> _EXERCISE_
Write down, unchanged, the entries from the first line through the line holding "Cost on a shared". Include no other line.

------------------------------------------------
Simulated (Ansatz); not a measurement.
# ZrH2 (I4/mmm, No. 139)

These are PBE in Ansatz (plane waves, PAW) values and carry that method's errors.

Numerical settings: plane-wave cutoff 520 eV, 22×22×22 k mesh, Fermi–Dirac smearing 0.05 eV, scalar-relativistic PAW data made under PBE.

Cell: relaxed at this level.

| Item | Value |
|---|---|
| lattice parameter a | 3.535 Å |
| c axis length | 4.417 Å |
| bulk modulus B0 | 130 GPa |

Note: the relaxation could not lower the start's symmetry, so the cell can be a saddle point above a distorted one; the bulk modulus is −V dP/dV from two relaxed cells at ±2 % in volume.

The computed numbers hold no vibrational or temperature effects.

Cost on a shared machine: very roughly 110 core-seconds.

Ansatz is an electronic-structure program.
------------------------------------------------

> _EXERCISE SOLUTION_
Simulated (Ansatz); not a measurement.
# ZrH2 (I4/mmm, No. 139)

These are PBE in Ansatz (plane waves, PAW) values and carry that method's errors.

Numerical settings: plane-wave cutoff 520 eV, 22×22×22 k mesh, Fermi–Dirac smearing 0.05 eV, scalar-relativistic PAW data made under PBE.

Cell: relaxed at this level.

| Item | Value |
|---|---|
| lattice parameter a | 3.535 Å |
| c axis length | 4.417 Å |
| bulk modulus B0 | 130 GPa |

Note: the relaxation could not lower the start's symmetry, so the cell can be a saddle point above a distorted one; the bulk modulus is −V dP/dV from two relaxed cells at ±2 % in volume.

The computed numbers hold no vibrational or temperature effects.

Cost on a shared machine: very roughly 110 core-seconds.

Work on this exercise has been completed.